◆ Required action
The listing that follows should be duplicated character for character.

^^^^^^^^^^^^^^^^

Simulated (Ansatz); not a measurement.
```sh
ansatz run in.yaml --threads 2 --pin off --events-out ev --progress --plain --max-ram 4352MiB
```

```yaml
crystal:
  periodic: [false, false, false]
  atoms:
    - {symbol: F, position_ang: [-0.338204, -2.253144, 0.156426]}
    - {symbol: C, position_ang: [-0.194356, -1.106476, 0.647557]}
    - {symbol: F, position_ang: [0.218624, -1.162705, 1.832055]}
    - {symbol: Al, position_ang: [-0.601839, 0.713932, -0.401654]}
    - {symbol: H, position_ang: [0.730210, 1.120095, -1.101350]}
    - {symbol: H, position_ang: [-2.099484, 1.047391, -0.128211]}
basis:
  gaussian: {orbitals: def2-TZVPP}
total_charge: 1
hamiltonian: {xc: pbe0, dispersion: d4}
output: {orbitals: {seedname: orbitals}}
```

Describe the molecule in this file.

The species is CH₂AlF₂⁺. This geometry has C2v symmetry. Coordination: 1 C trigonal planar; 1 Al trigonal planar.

^^^^^^^^^^^^^^^^

◆ Written reply
Simulated (Ansatz); not a measurement.
```sh
ansatz run in.yaml --threads 2 --pin off --events-out ev --progress --plain --max-ram 4352MiB
```

```yaml
crystal:
  periodic: [false, false, false]
  atoms:
    - {symbol: F, position_ang: [-0.338204, -2.253144, 0.156426]}
    - {symbol: C, position_ang: [-0.194356, -1.106476, 0.647557]}
    - {symbol: F, position_ang: [0.218624, -1.162705, 1.832055]}
    - {symbol: Al, position_ang: [-0.601839, 0.713932, -0.401654]}
    - {symbol: H, position_ang: [0.730210, 1.120095, -1.101350]}
    - {symbol: H, position_ang: [-2.099484, 1.047391, -0.128211]}
basis:
  gaussian: {orbitals: def2-TZVPP}
total_charge: 1
hamiltonian: {xc: pbe0, dispersion: d4}
output: {orbitals: {seedname: orbitals}}
```

Describe the molecule in this file.

The species is CH₂AlF₂⁺. This geometry has C2v symmetry. Coordination: 1 C trigonal planar; 1 Al trigonal planar.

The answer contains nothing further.